================================

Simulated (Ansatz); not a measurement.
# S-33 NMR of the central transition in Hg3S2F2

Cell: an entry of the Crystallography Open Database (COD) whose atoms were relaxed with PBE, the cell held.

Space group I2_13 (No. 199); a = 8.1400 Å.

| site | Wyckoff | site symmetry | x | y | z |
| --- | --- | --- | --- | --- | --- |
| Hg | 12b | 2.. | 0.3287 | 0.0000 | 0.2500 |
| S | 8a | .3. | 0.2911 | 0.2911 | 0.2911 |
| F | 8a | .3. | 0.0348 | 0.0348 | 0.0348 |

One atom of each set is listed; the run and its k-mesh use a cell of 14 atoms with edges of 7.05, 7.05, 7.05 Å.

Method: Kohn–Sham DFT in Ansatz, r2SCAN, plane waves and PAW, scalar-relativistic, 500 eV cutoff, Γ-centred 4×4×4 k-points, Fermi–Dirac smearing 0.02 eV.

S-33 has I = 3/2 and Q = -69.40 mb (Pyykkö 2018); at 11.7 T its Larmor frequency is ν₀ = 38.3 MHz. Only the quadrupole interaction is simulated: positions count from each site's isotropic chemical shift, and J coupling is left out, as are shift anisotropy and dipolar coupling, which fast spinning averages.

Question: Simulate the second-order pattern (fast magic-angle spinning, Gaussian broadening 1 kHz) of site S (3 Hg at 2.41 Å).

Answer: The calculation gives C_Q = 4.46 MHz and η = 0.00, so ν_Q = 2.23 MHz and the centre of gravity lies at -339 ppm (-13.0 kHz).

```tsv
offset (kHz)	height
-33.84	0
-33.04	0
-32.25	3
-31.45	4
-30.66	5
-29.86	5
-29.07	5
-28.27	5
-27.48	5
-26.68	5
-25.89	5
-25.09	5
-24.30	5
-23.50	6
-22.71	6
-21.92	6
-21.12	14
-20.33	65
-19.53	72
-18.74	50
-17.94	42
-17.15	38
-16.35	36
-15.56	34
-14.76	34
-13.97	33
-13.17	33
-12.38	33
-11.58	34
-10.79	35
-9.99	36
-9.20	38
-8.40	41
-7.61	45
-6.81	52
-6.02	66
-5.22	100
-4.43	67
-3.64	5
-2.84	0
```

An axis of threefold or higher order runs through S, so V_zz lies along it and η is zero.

================================

WORK ORDER —
Beginning with the first line above, could you copy every line exactly, up to and including the one with "Method: Kohn–Sham DFT"?

WRITTEN SOLUTION —
Simulated (Ansatz); not a measurement.
# S-33 NMR of the central transition in Hg3S2F2

Cell: an entry of the Crystallography Open Database (COD) whose atoms were relaxed with PBE, the cell held.

Space group I2_13 (No. 199); a = 8.1400 Å.

| site | Wyckoff | site symmetry | x | y | z |
| --- | --- | --- | --- | --- | --- |
| Hg | 12b | 2.. | 0.3287 | 0.0000 | 0.2500 |
| S | 8a | .3. | 0.2911 | 0.2911 | 0.2911 |
| F | 8a | .3. | 0.0348 | 0.0348 | 0.0348 |

One atom of each set is listed; the run and its k-mesh use a cell of 14 atoms with edges of 7.05, 7.05, 7.05 Å.

Method: Kohn–Sham DFT in Ansatz, r2SCAN, plane waves and PAW, scalar-relativistic, 500 eV cutoff, Γ-centred 4×4×4 k-points, Fermi–Dirac smearing 0.02 eV.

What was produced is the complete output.